→ **Work instruction**
Restate word for word the lines of the entries below, starting with the line that holds "Results; the value" and ending with the line that holds "The quadratic term", and no others.

◆ ◆ ◆

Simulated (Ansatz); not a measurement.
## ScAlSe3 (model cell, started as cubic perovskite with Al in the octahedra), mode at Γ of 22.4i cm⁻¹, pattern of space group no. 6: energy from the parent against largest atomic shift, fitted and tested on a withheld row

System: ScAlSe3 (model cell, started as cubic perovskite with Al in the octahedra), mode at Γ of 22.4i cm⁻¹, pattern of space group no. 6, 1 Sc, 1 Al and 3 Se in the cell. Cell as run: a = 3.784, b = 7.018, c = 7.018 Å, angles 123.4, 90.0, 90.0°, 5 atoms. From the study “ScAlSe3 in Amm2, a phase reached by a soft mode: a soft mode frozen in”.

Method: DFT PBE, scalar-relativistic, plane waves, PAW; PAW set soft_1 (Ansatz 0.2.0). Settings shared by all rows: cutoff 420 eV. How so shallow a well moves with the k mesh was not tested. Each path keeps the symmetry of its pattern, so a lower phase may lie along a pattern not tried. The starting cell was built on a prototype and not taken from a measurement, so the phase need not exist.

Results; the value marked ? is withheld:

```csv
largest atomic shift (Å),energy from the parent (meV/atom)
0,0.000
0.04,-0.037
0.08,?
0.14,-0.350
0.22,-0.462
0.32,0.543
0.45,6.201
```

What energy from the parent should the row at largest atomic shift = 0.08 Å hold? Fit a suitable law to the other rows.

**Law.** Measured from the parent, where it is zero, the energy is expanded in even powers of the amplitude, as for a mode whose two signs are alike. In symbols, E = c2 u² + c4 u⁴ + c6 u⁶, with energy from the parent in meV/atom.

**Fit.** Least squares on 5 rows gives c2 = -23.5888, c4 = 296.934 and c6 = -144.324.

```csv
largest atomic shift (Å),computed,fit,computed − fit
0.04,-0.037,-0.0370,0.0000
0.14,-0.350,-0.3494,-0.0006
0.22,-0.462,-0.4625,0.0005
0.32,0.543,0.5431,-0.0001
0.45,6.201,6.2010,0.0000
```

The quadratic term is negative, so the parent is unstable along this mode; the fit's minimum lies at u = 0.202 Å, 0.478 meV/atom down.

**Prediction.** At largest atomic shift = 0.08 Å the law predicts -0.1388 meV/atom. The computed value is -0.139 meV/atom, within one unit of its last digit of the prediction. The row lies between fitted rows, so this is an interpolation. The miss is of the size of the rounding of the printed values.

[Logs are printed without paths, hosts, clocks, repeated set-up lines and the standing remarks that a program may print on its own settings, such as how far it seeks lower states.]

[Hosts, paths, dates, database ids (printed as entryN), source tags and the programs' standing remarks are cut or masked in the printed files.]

◆ ◆ ◆

→ **Task output**
Results; the value marked ? is withheld:

```csv
largest atomic shift (Å),energy from the parent (meV/atom)
0,0.000
0.04,-0.037
0.08,?
0.14,-0.350
0.22,-0.462
0.32,0.543
0.45,6.201
```

What energy from the parent should the row at largest atomic shift = 0.08 Å hold? Fit a suitable law to the other rows.

**Law.** Measured from the parent, where it is zero, the energy is expanded in even powers of the amplitude, as for a mode whose two signs are alike. In symbols, E = c2 u² + c4 u⁴ + c6 u⁶, with energy from the parent in meV/atom.

**Fit.** Least squares on 5 rows gives c2 = -23.5888, c4 = 296.934 and c6 = -144.324.

```csv
largest atomic shift (Å),computed,fit,computed − fit
0.04,-0.037,-0.0370,0.0000
0.14,-0.350,-0.3494,-0.0006
0.22,-0.462,-0.4625,0.0005
0.32,0.543,0.5431,-0.0001
0.45,6.201,6.2010,0.0000
```

The quadratic term is negative, so the parent is unstable along this mode; the fit's minimum lies at u = 0.202 Å, 0.478 meV/atom down.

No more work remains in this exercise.